Assignment
Restate the records in full, so that each line matches the original exactly.

Input data
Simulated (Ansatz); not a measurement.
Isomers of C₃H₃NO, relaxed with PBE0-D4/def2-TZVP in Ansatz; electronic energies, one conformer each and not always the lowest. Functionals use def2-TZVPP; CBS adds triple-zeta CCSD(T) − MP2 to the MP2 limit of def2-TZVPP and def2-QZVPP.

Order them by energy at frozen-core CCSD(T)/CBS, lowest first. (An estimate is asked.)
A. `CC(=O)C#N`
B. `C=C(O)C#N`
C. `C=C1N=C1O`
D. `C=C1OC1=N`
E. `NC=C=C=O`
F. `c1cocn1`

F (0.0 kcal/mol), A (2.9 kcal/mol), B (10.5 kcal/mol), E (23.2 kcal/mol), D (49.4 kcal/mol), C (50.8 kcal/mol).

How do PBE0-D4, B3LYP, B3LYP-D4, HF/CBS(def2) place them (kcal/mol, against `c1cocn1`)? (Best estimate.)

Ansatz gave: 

Answer section
Simulated (Ansatz); not a measurement.
Isomers of C₃H₃NO, relaxed with PBE0-D4/def2-TZVP in Ansatz; electronic energies, one conformer each and not always the lowest. Functionals use def2-TZVPP; CBS adds triple-zeta CCSD(T) − MP2 to the MP2 limit of def2-TZVPP and def2-QZVPP.

Order them by energy at frozen-core CCSD(T)/CBS, lowest first. (An estimate is asked.)
A. `CC(=O)C#N`
B. `C=C(O)C#N`
C. `C=C1N=C1O`
D. `C=C1OC1=N`
E. `NC=C=C=O`
F. `c1cocn1`

F (0.0 kcal/mol), A (2.9 kcal/mol), B (10.5 kcal/mol), E (23.2 kcal/mol), D (49.4 kcal/mol), C (50.8 kcal/mol).

How do PBE0-D4, B3LYP, B3LYP-D4, HF/CBS(def2) place them (kcal/mol, against `c1cocn1`)? (Best estimate.)

Ansatz gave: 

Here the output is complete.